- _PROVIDED MATERIAL_

════

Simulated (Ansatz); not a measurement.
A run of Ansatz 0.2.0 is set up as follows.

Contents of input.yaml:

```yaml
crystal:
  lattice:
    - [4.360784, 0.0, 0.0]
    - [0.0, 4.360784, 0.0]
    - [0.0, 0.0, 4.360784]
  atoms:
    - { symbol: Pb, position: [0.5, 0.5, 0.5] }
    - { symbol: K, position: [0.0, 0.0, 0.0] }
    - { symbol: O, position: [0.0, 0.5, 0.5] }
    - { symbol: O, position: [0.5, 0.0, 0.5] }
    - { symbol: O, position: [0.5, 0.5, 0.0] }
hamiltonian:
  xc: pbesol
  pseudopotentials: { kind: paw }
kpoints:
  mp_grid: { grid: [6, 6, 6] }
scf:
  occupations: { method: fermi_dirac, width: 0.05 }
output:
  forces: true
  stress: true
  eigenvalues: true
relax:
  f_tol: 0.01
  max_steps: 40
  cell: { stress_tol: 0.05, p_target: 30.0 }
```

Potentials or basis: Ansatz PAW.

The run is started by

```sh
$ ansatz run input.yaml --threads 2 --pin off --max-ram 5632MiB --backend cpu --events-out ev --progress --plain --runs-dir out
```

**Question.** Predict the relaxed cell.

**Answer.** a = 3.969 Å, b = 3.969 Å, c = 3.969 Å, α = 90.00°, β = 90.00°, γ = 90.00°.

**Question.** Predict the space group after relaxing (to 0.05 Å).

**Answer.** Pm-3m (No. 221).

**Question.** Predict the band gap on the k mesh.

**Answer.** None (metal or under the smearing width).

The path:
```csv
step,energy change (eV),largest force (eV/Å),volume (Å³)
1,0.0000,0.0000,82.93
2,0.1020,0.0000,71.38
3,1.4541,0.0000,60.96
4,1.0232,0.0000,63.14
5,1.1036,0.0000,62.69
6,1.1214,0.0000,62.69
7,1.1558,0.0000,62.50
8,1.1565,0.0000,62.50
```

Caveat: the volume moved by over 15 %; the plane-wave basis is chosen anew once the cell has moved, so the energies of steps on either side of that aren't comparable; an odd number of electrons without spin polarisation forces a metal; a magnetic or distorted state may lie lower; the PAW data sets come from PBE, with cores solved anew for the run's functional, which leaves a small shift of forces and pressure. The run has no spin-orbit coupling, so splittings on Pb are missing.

════

- _WORK ITEM_
Lines from the top of the entries through the line with "γ = 90.00°." are to be transcribed exactly, and nothing more.

- _ANSWER SECTION_
Simulated (Ansatz); not a measurement.
A run of Ansatz 0.2.0 is set up as follows.

Contents of input.yaml:

```yaml
crystal:
  lattice:
    - [4.360784, 0.0, 0.0]
    - [0.0, 4.360784, 0.0]
    - [0.0, 0.0, 4.360784]
  atoms:
    - { symbol: Pb, position: [0.5, 0.5, 0.5] }
    - { symbol: K, position: [0.0, 0.0, 0.0] }
    - { symbol: O, position: [0.0, 0.5, 0.5] }
    - { symbol: O, position: [0.5, 0.0, 0.5] }
    - { symbol: O, position: [0.5, 0.5, 0.0] }
hamiltonian:
  xc: pbesol
  pseudopotentials: { kind: paw }
kpoints:
  mp_grid: { grid: [6, 6, 6] }
scf:
  occupations: { method: fermi_dirac, width: 0.05 }
output:
  forces: true
  stress: true
  eigenvalues: true
relax:
  f_tol: 0.01
  max_steps: 40
  cell: { stress_tol: 0.05, p_target: 30.0 }
```

Potentials or basis: Ansatz PAW.

The run is started by

```sh
$ ansatz run input.yaml --threads 2 --pin off --max-ram 5632MiB --backend cpu --events-out ev --progress --plain --runs-dir out
```

**Question.** Predict the relaxed cell.

**Answer.** a = 3.969 Å, b = 3.969 Å, c = 3.969 Å, α = 90.00°, β = 90.00°, γ = 90.00°.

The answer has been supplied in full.